.....

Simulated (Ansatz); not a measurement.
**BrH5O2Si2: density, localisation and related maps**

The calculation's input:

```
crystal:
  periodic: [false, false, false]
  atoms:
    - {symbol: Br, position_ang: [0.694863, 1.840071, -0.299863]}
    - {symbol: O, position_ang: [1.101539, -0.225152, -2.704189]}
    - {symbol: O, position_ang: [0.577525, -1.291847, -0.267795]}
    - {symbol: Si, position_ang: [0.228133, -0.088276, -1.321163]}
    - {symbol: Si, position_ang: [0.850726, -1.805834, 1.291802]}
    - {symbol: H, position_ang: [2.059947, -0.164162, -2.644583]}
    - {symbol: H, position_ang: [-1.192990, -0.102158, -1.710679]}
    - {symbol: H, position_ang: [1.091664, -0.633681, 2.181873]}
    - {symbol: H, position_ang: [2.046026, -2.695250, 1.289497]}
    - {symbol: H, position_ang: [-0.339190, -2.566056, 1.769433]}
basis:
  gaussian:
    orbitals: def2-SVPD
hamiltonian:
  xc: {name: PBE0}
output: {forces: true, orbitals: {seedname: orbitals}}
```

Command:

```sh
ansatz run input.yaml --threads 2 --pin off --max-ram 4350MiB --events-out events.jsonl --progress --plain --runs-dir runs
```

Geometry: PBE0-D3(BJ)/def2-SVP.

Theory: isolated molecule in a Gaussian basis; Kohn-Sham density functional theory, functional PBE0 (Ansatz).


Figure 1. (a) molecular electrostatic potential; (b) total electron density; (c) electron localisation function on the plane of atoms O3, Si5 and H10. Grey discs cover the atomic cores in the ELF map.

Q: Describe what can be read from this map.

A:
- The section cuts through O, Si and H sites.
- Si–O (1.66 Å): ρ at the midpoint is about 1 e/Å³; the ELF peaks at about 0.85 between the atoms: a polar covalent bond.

.....

Work item: In the answer, the lines from the first line of the data above through the line containing "- The section cuts through O, Si and H sites." must appear exactly as written, with nothing else.

Answer area:
Simulated (Ansatz); not a measurement.
**BrH5O2Si2: density, localisation and related maps**

The calculation's input:

```
crystal:
  periodic: [false, false, false]
  atoms:
    - {symbol: Br, position_ang: [0.694863, 1.840071, -0.299863]}
    - {symbol: O, position_ang: [1.101539, -0.225152, -2.704189]}
    - {symbol: O, position_ang: [0.577525, -1.291847, -0.267795]}
    - {symbol: Si, position_ang: [0.228133, -0.088276, -1.321163]}
    - {symbol: Si, position_ang: [0.850726, -1.805834, 1.291802]}
    - {symbol: H, position_ang: [2.059947, -0.164162, -2.644583]}
    - {symbol: H, position_ang: [-1.192990, -0.102158, -1.710679]}
    - {symbol: H, position_ang: [1.091664, -0.633681, 2.181873]}
    - {symbol: H, position_ang: [2.046026, -2.695250, 1.289497]}
    - {symbol: H, position_ang: [-0.339190, -2.566056, 1.769433]}
basis:
  gaussian:
    orbitals: def2-SVPD
hamiltonian:
  xc: {name: PBE0}
output: {forces: true, orbitals: {seedname: orbitals}}
```

Command:

```sh
ansatz run input.yaml --threads 2 --pin off --max-ram 4350MiB --events-out events.jsonl --progress --plain --runs-dir runs
```

Geometry: PBE0-D3(BJ)/def2-SVP.

Theory: isolated molecule in a Gaussian basis; Kohn-Sham density functional theory, functional PBE0 (Ansatz).


Figure 1. (a) molecular electrostatic potential; (b) total electron density; (c) electron localisation function on the plane of atoms O3, Si5 and H10. Grey discs cover the atomic cores in the ELF map.

Q: Describe what can be read from this map.

A:
- The section cuts through O, Si and H sites.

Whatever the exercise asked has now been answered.